Required action:
Retype, exactly as they appear below, the lines between the line holding "4 geometries from" and the line holding "### Order the", both ends included.

Excerpted records:
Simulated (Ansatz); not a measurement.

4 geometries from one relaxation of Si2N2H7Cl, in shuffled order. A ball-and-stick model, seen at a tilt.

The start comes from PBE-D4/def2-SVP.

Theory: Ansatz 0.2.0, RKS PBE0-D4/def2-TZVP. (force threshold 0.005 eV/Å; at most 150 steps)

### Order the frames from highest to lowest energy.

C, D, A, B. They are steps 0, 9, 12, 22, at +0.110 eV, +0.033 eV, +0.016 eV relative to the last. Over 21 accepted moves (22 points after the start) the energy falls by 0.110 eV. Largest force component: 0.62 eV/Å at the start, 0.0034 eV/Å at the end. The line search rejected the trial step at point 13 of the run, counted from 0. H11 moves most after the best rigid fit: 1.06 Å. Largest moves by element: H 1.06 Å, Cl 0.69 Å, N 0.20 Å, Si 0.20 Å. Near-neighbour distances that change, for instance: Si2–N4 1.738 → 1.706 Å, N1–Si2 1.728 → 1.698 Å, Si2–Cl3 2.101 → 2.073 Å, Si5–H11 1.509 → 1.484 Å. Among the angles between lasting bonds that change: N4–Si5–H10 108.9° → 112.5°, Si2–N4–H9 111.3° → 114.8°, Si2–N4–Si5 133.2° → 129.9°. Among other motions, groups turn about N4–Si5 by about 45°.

Problem solution:
4 geometries from one relaxation of Si2N2H7Cl, in shuffled order. A ball-and-stick model, seen at a tilt.

The start comes from PBE-D4/def2-SVP.

Theory: Ansatz 0.2.0, RKS PBE0-D4/def2-TZVP. (force threshold 0.005 eV/Å; at most 150 steps)

### Order the frames from highest to lowest energy.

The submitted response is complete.